Supplied data »
»»
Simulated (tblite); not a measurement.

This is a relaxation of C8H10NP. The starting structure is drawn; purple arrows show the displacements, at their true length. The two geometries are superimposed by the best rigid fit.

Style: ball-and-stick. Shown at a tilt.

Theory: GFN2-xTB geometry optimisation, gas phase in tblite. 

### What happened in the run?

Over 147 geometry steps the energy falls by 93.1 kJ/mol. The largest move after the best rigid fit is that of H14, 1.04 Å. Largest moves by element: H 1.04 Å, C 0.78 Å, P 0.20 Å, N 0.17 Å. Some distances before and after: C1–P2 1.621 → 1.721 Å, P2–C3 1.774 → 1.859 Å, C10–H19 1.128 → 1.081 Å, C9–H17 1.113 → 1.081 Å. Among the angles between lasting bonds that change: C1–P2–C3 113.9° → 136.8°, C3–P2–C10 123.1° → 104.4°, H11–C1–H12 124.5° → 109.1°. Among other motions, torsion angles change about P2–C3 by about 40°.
««

Quote the entire listing above exactly.

Task response »
Simulated (tblite); not a measurement.

This is a relaxation of C8H10NP. The starting structure is drawn; purple arrows show the displacements, at their true length. The two geometries are superimposed by the best rigid fit.

Style: ball-and-stick. Shown at a tilt.

Theory: GFN2-xTB geometry optimisation, gas phase in tblite. 

### What happened in the run?

Over 147 geometry steps the energy falls by 93.1 kJ/mol. The largest move after the best rigid fit is that of H14, 1.04 Å. Largest moves by element: H 1.04 Å, C 0.78 Å, P 0.20 Å, N 0.17 Å. Some distances before and after: C1–P2 1.621 → 1.721 Å, P2–C3 1.774 → 1.859 Å, C10–H19 1.128 → 1.081 Å, C9–H17 1.113 → 1.081 Å. Among the angles between lasting bonds that change: C1–P2–C3 113.9° → 136.8°, C3–P2–C10 123.1° → 104.4°, H11–C1–H12 124.5° → 109.1°. Among other motions, torsion angles change about P2–C3 by about 40°.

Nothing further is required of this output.